DATASET
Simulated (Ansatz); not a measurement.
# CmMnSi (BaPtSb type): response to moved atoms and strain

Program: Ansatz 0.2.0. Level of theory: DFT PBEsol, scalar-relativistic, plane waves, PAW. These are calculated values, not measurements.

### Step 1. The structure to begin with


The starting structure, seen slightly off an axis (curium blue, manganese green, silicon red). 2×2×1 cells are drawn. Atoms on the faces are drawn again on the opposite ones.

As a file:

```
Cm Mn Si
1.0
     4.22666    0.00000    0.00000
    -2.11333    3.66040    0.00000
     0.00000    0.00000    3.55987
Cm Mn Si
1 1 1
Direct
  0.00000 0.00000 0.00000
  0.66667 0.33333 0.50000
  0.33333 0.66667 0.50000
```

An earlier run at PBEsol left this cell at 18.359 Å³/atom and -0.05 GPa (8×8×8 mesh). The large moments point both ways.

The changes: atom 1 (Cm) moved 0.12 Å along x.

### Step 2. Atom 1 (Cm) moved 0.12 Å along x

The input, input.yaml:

BRIEF
The answer should consist of the lines from the first line of the entries through the line with "### Step 1. The structure to begin with", copied exactly.

RESULT
Simulated (Ansatz); not a measurement.
# CmMnSi (BaPtSb type): response to moved atoms and strain

Program: Ansatz 0.2.0. Level of theory: DFT PBEsol, scalar-relativistic, plane waves, PAW. These are calculated values, not measurements.

### Step 1. The structure to begin with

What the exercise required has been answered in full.